Action item — Reproduce this listing from its first line through the line with "### Step 1. The structure", inclusive, leaving out all that follows.

[Opening Record extracts section]

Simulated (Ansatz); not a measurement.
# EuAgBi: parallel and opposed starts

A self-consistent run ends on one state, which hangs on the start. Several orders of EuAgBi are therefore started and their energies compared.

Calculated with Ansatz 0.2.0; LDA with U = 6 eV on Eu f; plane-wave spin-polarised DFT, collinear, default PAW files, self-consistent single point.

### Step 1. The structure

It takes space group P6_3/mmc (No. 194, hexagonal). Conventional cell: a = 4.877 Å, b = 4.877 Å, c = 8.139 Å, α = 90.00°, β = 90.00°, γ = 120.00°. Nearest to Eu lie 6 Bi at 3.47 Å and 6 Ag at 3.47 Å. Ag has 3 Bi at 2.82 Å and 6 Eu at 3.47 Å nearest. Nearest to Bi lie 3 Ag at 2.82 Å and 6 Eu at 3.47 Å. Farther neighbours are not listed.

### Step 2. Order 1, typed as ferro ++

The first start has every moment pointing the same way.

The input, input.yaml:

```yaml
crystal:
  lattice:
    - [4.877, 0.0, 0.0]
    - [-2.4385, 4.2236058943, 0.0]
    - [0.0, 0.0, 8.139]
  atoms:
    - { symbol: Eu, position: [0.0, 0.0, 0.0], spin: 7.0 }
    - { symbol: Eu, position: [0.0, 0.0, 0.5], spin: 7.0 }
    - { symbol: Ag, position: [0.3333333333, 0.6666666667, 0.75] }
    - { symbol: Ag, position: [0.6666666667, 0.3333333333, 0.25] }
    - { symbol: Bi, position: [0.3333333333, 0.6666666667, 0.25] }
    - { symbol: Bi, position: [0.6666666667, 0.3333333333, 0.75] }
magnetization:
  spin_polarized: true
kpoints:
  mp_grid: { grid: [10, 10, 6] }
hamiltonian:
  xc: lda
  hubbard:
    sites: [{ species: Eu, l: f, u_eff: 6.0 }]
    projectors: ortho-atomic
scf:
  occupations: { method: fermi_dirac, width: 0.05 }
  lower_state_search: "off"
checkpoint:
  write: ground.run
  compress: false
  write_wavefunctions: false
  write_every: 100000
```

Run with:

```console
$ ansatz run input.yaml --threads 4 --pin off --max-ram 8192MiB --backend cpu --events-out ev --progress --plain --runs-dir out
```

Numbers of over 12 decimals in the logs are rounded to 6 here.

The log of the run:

[Closing Record extracts section]

Exercise output —
Simulated (Ansatz); not a measurement.
# EuAgBi: parallel and opposed starts

A self-consistent run ends on one state, which hangs on the start. Several orders of EuAgBi are therefore started and their energies compared.

Calculated with Ansatz 0.2.0; LDA with U = 6 eV on Eu f; plane-wave spin-polarised DFT, collinear, default PAW files, self-consistent single point.

### Step 1. The structure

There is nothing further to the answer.